***** Study material *****

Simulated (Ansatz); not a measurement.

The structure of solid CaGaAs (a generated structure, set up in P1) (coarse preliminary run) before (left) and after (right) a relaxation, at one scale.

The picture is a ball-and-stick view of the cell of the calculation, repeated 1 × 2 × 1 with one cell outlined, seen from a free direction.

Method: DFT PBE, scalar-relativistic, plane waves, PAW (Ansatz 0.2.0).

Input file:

*****

= Brief =
Would you please repeat all the entries exactly as written?

= Answer section =
Simulated (Ansatz); not a measurement.

The structure of solid CaGaAs (a generated structure, set up in P1) (coarse preliminary run) before (left) and after (right) a relaxation, at one scale.

The picture is a ball-and-stick view of the cell of the calculation, repeated 1 × 2 × 1 with one cell outlined, seen from a free direction.

Method: DFT PBE, scalar-relativistic, plane waves, PAW (Ansatz 0.2.0).

Input file:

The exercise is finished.